== Segment start ==
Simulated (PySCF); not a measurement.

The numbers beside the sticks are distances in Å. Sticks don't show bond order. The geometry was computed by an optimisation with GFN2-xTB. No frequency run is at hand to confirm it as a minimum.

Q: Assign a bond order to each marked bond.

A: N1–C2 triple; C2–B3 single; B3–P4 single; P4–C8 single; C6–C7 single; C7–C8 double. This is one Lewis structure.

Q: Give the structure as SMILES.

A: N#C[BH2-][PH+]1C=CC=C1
== Segment end ==

Give the entries again exactly as they stand.

> Answer section
Simulated (PySCF); not a measurement.

The numbers beside the sticks are distances in Å. Sticks don't show bond order. The geometry was computed by an optimisation with GFN2-xTB. No frequency run is at hand to confirm it as a minimum.

Q: Assign a bond order to each marked bond.

A: N1–C2 triple; C2–B3 single; B3–P4 single; P4–C8 single; C6–C7 single; C7–C8 double. This is one Lewis structure.

Q: Give the structure as SMILES.

A: N#C[BH2-][PH+]1C=CC=C1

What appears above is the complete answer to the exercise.